◆ Supplied entries ◆
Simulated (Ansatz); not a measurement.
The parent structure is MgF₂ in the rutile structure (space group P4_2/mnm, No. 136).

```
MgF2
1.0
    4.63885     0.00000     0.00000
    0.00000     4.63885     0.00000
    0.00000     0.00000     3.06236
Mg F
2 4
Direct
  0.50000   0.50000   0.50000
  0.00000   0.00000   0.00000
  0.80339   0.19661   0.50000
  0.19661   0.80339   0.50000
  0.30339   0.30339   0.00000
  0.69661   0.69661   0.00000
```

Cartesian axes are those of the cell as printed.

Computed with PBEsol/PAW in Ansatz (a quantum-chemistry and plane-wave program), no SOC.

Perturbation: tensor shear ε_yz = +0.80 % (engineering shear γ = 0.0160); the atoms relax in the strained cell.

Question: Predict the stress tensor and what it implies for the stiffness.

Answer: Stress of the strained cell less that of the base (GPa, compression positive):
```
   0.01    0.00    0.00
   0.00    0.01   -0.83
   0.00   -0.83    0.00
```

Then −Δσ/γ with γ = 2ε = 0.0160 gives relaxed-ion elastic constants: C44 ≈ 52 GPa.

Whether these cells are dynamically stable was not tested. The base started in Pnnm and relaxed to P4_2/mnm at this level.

◆ Work request ◆
Look above and return each line of the records exactly, from the very first through the line with "Then −Δσ/γ with", both included.

◆ Task solution ◆
Simulated (Ansatz); not a measurement.
The parent structure is MgF₂ in the rutile structure (space group P4_2/mnm, No. 136).

```
MgF2
1.0
    4.63885     0.00000     0.00000
    0.00000     4.63885     0.00000
    0.00000     0.00000     3.06236
Mg F
2 4
Direct
  0.50000   0.50000   0.50000
  0.00000   0.00000   0.00000
  0.80339   0.19661   0.50000
  0.19661   0.80339   0.50000
  0.30339   0.30339   0.00000
  0.69661   0.69661   0.00000
```

Cartesian axes are those of the cell as printed.

Computed with PBEsol/PAW in Ansatz (a quantum-chemistry and plane-wave program), no SOC.

Perturbation: tensor shear ε_yz = +0.80 % (engineering shear γ = 0.0160); the atoms relax in the strained cell.

Question: Predict the stress tensor and what it implies for the stiffness.

Answer: Stress of the strained cell less that of the base (GPa, compression positive):
```
   0.01    0.00    0.00
   0.00    0.01   -0.83
   0.00   -0.83    0.00
```

Then −Δσ/γ with γ = 2ε = 0.0160 gives relaxed-ion elastic constants: C44 ≈ 52 GPa.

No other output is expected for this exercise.